• _WORK INSTRUCTION_
Print the entire listing. Each line must match the original exactly.

• _RECORDS SUPPLIED_
◇ ◇ ◇ ◇

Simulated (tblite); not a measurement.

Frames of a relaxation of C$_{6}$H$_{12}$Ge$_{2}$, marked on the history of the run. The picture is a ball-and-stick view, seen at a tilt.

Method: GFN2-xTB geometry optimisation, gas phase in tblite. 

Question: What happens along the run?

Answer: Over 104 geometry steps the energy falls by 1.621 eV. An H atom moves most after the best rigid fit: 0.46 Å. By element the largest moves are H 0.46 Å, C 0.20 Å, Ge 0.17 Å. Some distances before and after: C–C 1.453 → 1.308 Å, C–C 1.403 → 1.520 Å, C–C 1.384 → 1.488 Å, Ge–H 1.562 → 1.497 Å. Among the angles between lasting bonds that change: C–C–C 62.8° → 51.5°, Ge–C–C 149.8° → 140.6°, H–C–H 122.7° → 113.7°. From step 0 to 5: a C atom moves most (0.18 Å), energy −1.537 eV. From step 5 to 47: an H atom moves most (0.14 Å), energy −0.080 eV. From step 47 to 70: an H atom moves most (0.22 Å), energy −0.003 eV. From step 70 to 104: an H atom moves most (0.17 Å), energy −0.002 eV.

◇ ◇ ◇ ◇

• _TASK SOLUTION_
Simulated (tblite); not a measurement.

Frames of a relaxation of C$_{6}$H$_{12}$Ge$_{2}$, marked on the history of the run. The picture is a ball-and-stick view, seen at a tilt.

Method: GFN2-xTB geometry optimisation, gas phase in tblite. 

Question: What happens along the run?

Answer: Over 104 geometry steps the energy falls by 1.621 eV. An H atom moves most after the best rigid fit: 0.46 Å. By element the largest moves are H 0.46 Å, C 0.20 Å, Ge 0.17 Å. Some distances before and after: C–C 1.453 → 1.308 Å, C–C 1.403 → 1.520 Å, C–C 1.384 → 1.488 Å, Ge–H 1.562 → 1.497 Å. Among the angles between lasting bonds that change: C–C–C 62.8° → 51.5°, Ge–C–C 149.8° → 140.6°, H–C–H 122.7° → 113.7°. From step 0 to 5: a C atom moves most (0.18 Å), energy −1.537 eV. From step 5 to 47: an H atom moves most (0.14 Å), energy −0.080 eV. From step 47 to 70: an H atom moves most (0.22 Å), energy −0.003 eV. From step 70 to 104: an H atom moves most (0.17 Å), energy −0.002 eV.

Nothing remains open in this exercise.